● ● ● ●
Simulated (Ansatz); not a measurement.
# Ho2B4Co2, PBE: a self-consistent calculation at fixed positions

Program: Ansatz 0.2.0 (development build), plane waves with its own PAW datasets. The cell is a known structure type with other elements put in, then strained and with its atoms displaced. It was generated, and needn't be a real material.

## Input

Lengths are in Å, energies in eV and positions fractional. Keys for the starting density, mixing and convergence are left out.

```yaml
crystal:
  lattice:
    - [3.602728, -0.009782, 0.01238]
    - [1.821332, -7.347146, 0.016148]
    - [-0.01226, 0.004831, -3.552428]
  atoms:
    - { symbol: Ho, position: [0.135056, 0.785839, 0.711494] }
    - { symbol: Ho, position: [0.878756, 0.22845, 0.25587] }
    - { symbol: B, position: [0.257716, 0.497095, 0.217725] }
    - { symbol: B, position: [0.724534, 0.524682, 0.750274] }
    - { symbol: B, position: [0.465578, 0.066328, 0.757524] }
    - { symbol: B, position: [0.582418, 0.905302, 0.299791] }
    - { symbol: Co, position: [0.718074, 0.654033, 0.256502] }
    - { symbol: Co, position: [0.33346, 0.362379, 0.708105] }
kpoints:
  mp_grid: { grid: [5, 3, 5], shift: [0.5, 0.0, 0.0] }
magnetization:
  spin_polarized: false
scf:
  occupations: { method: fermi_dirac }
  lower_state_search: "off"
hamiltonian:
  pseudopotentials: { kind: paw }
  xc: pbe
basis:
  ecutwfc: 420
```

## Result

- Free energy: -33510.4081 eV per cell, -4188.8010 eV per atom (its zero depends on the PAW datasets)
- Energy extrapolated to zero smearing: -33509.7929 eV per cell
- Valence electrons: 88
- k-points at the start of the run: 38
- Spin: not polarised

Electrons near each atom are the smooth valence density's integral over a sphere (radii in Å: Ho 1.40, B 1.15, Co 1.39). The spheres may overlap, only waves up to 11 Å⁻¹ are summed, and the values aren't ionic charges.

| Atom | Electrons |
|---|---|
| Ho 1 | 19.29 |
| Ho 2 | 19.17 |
● ● ● ●

Assignment
Set down exactly the lines from the start of the records to the line with "- Spin: not polarised". Include that line, and add nothing more.

Your solution
Simulated (Ansatz); not a measurement.
# Ho2B4Co2, PBE: a self-consistent calculation at fixed positions

Program: Ansatz 0.2.0 (development build), plane waves with its own PAW datasets. The cell is a known structure type with other elements put in, then strained and with its atoms displaced. It was generated, and needn't be a real material.

## Input

Lengths are in Å, energies in eV and positions fractional. Keys for the starting density, mixing and convergence are left out.

```yaml
crystal:
  lattice:
    - [3.602728, -0.009782, 0.01238]
    - [1.821332, -7.347146, 0.016148]
    - [-0.01226, 0.004831, -3.552428]
  atoms:
    - { symbol: Ho, position: [0.135056, 0.785839, 0.711494] }
    - { symbol: Ho, position: [0.878756, 0.22845, 0.25587] }
    - { symbol: B, position: [0.257716, 0.497095, 0.217725] }
    - { symbol: B, position: [0.724534, 0.524682, 0.750274] }
    - { symbol: B, position: [0.465578, 0.066328, 0.757524] }
    - { symbol: B, position: [0.582418, 0.905302, 0.299791] }
    - { symbol: Co, position: [0.718074, 0.654033, 0.256502] }
    - { symbol: Co, position: [0.33346, 0.362379, 0.708105] }
kpoints:
  mp_grid: { grid: [5, 3, 5], shift: [0.5, 0.0, 0.0] }
magnetization:
  spin_polarized: false
scf:
  occupations: { method: fermi_dirac }
  lower_state_search: "off"
hamiltonian:
  pseudopotentials: { kind: paw }
  xc: pbe
basis:
  ecutwfc: 420
```

## Result

- Free energy: -33510.4081 eV per cell, -4188.8010 eV per atom (its zero depends on the PAW datasets)
- Energy extrapolated to zero smearing: -33509.7929 eV per cell
- Valence electrons: 88
- k-points at the start of the run: 38
- Spin: not polarised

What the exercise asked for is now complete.